Work request = Give back exactly the stretch of data below from the line holding "The structure of" through the line holding "Summarise the run.", both ends included, and leave the remaining lines out.

------------------------------

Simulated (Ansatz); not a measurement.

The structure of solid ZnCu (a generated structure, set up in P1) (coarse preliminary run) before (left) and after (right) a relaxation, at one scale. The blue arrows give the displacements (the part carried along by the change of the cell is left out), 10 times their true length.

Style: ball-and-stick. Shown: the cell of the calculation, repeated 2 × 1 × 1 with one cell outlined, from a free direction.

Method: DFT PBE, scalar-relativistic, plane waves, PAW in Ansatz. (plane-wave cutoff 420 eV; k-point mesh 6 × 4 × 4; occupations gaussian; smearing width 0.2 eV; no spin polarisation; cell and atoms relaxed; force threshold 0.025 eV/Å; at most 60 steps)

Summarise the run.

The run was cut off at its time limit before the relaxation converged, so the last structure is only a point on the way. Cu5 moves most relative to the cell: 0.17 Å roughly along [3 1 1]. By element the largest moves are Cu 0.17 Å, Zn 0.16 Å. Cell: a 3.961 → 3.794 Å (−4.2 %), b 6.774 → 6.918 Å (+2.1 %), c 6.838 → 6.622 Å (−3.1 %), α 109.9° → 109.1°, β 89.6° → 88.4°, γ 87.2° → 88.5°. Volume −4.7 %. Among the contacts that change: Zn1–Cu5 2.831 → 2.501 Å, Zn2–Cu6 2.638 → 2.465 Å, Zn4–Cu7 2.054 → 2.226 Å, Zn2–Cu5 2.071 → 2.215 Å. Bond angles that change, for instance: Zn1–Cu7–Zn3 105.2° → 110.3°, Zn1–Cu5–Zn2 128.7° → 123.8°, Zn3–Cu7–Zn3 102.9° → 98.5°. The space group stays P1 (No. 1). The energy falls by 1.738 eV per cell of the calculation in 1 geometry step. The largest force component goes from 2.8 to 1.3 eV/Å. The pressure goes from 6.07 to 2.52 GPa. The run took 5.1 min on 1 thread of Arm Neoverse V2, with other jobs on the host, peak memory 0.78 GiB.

------------------------------

Exercise result =
The structure of solid ZnCu (a generated structure, set up in P1) (coarse preliminary run) before (left) and after (right) a relaxation, at one scale. The blue arrows give the displacements (the part carried along by the change of the cell is left out), 10 times their true length.

Style: ball-and-stick. Shown: the cell of the calculation, repeated 2 × 1 × 1 with one cell outlined, from a free direction.

Method: DFT PBE, scalar-relativistic, plane waves, PAW in Ansatz. (plane-wave cutoff 420 eV; k-point mesh 6 × 4 × 4; occupations gaussian; smearing width 0.2 eV; no spin polarisation; cell and atoms relaxed; force threshold 0.025 eV/Å; at most 60 steps)

Summarise the run.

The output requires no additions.